Work task >> Return the full set of entries exactly. Omit none.

Entries shown >>
···
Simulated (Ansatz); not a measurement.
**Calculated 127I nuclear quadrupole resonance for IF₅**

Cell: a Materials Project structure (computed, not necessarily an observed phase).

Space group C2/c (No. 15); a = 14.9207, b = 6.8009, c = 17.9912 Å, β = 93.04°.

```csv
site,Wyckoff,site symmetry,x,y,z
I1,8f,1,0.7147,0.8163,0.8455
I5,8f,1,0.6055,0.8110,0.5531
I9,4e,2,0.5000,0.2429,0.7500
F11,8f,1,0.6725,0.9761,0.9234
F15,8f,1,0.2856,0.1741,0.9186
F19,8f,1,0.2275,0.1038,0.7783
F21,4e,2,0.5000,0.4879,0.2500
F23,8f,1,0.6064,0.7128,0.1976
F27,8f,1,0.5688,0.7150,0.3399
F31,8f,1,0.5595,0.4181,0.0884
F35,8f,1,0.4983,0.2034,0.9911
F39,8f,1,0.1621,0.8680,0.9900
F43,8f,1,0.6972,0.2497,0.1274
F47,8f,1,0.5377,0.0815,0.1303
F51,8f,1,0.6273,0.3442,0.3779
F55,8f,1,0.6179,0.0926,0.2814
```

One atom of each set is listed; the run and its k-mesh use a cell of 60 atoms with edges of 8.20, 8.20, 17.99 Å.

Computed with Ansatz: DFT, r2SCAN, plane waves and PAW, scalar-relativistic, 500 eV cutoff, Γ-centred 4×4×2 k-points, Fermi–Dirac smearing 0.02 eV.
···

Task answer >>
Simulated (Ansatz); not a measurement.
**Calculated 127I nuclear quadrupole resonance for IF₅**

Cell: a Materials Project structure (computed, not necessarily an observed phase).

Space group C2/c (No. 15); a = 14.9207, b = 6.8009, c = 17.9912 Å, β = 93.04°.

```csv
site,Wyckoff,site symmetry,x,y,z
I1,8f,1,0.7147,0.8163,0.8455
I5,8f,1,0.6055,0.8110,0.5531
I9,4e,2,0.5000,0.2429,0.7500
F11,8f,1,0.6725,0.9761,0.9234
F15,8f,1,0.2856,0.1741,0.9186
F19,8f,1,0.2275,0.1038,0.7783
F21,4e,2,0.5000,0.4879,0.2500
F23,8f,1,0.6064,0.7128,0.1976
F27,8f,1,0.5688,0.7150,0.3399
F31,8f,1,0.5595,0.4181,0.0884
F35,8f,1,0.4983,0.2034,0.9911
F39,8f,1,0.1621,0.8680,0.9900
F43,8f,1,0.6972,0.2497,0.1274
F47,8f,1,0.5377,0.0815,0.1303
F51,8f,1,0.6273,0.3442,0.3779
F55,8f,1,0.6179,0.0926,0.2814
```

One atom of each set is listed; the run and its k-mesh use a cell of 60 atoms with edges of 8.20, 8.20, 17.99 Å.

Computed with Ansatz: DFT, r2SCAN, plane waves and PAW, scalar-relativistic, 500 eV cutoff, Γ-centred 4×4×2 k-points, Fermi–Dirac smearing 0.02 eV.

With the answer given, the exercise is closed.